# # # # #

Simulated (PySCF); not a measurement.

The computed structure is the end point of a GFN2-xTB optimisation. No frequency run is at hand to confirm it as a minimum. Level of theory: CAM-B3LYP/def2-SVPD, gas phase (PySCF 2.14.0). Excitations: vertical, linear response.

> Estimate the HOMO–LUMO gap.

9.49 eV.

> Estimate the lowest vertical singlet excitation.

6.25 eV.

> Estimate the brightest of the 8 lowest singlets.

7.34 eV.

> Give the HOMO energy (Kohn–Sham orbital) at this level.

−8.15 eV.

# # # # #

- [Task item]:
Lines to set down from above: the line with "The computed structure", the line with "at this level.", and every line between, each exactly as written.

- [Written response]:
The computed structure is the end point of a GFN2-xTB optimisation. No frequency run is at hand to confirm it as a minimum. Level of theory: CAM-B3LYP/def2-SVPD, gas phase (PySCF 2.14.0). Excitations: vertical, linear response.

> Estimate the HOMO–LUMO gap.

9.49 eV.

> Estimate the lowest vertical singlet excitation.

6.25 eV.

> Estimate the brightest of the 8 lowest singlets.

7.34 eV.

> Give the HOMO energy (Kohn–Sham orbital) at this level.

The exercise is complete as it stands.